Work instruction. When you write out the material, keep every line exactly as it is.

Data shown.
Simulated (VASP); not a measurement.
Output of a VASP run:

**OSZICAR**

Reply.
Simulated (VASP); not a measurement.
Output of a VASP run:

**OSZICAR**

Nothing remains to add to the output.